_Work task_. Output the opening lines of the records exactly. End with the line that contains "Limits: not at".

>>>

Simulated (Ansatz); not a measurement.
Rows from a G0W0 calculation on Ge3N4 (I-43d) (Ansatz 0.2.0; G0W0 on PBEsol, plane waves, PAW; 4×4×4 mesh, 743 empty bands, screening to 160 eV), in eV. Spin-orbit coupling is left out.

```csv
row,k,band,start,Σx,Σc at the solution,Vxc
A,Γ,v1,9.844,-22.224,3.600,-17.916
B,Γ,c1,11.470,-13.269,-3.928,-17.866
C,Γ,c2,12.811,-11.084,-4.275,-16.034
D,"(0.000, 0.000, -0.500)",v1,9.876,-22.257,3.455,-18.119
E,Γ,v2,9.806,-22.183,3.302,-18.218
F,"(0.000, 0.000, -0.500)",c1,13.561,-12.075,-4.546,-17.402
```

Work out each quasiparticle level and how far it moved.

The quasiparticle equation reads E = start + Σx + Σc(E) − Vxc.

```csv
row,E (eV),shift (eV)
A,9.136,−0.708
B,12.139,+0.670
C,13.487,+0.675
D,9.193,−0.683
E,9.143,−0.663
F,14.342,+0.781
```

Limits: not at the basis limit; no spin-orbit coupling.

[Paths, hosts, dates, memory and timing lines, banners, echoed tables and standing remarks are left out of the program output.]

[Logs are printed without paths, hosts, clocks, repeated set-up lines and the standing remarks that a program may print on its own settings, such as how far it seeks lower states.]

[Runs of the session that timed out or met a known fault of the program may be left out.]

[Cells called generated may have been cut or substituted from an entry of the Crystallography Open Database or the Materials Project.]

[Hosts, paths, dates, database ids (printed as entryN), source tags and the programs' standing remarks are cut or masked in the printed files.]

<<<

_Problem solution_.
Simulated (Ansatz); not a measurement.
Rows from a G0W0 calculation on Ge3N4 (I-43d) (Ansatz 0.2.0; G0W0 on PBEsol, plane waves, PAW; 4×4×4 mesh, 743 empty bands, screening to 160 eV), in eV. Spin-orbit coupling is left out.

```csv
row,k,band,start,Σx,Σc at the solution,Vxc
A,Γ,v1,9.844,-22.224,3.600,-17.916
B,Γ,c1,11.470,-13.269,-3.928,-17.866
C,Γ,c2,12.811,-11.084,-4.275,-16.034
D,"(0.000, 0.000, -0.500)",v1,9.876,-22.257,3.455,-18.119
E,Γ,v2,9.806,-22.183,3.302,-18.218
F,"(0.000, 0.000, -0.500)",c1,13.561,-12.075,-4.546,-17.402
```

Work out each quasiparticle level and how far it moved.

The quasiparticle equation reads E = start + Σx + Σc(E) − Vxc.

```csv
row,E (eV),shift (eV)
A,9.136,−0.708
B,12.139,+0.670
C,13.487,+0.675
D,9.193,−0.683
E,9.143,−0.663
F,14.342,+0.781
```

Limits: not at the basis limit; no spin-orbit coupling.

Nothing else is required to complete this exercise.